Print out the entries, word for word.

━━━

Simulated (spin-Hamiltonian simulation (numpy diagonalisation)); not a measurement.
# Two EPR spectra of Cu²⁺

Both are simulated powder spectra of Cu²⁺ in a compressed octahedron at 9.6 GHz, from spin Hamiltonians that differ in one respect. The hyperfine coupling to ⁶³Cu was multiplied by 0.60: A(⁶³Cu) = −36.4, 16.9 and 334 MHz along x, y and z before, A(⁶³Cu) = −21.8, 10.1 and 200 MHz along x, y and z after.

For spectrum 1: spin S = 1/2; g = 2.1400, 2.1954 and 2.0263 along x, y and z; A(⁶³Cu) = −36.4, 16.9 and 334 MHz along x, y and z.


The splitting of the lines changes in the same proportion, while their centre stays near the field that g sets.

━━━

▶ _WRITTEN RESPONSE_
Simulated (spin-Hamiltonian simulation (numpy diagonalisation)); not a measurement.
# Two EPR spectra of Cu²⁺

Both are simulated powder spectra of Cu²⁺ in a compressed octahedron at 9.6 GHz, from spin Hamiltonians that differ in one respect. The hyperfine coupling to ⁶³Cu was multiplied by 0.60: A(⁶³Cu) = −36.4, 16.9 and 334 MHz along x, y and z before, A(⁶³Cu) = −21.8, 10.1 and 200 MHz along x, y and z after.

For spectrum 1: spin S = 1/2; g = 2.1400, 2.1954 and 2.0263 along x, y and z; A(⁶³Cu) = −36.4, 16.9 and 334 MHz along x, y and z.


The splitting of the lines changes in the same proportion, while their centre stays near the field that g sets.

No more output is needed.